REQUIRED ACTION:
Transcribe the full listing exactly.

GIVEN RECORDS:
════════════════

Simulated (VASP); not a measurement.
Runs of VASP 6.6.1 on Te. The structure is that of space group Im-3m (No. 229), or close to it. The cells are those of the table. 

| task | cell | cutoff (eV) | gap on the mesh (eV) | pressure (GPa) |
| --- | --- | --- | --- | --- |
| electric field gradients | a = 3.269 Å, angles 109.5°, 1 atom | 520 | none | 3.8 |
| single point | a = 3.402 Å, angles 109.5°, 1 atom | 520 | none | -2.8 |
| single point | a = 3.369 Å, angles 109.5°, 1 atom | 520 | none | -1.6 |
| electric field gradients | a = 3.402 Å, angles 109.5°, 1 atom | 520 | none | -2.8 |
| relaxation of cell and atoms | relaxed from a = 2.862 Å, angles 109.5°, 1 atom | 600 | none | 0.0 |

════════════════

TASK SOLUTION:
Simulated (VASP); not a measurement.
Runs of VASP 6.6.1 on Te. The structure is that of space group Im-3m (No. 229), or close to it. The cells are those of the table. 

| task | cell | cutoff (eV) | gap on the mesh (eV) | pressure (GPa) |
| --- | --- | --- | --- | --- |
| electric field gradients | a = 3.269 Å, angles 109.5°, 1 atom | 520 | none | 3.8 |
| single point | a = 3.402 Å, angles 109.5°, 1 atom | 520 | none | -2.8 |
| single point | a = 3.369 Å, angles 109.5°, 1 atom | 520 | none | -1.6 |
| electric field gradients | a = 3.402 Å, angles 109.5°, 1 atom | 520 | none | -2.8 |
| relaxation of cell and atoms | relaxed from a = 2.862 Å, angles 109.5°, 1 atom | 600 | none | 0.0 |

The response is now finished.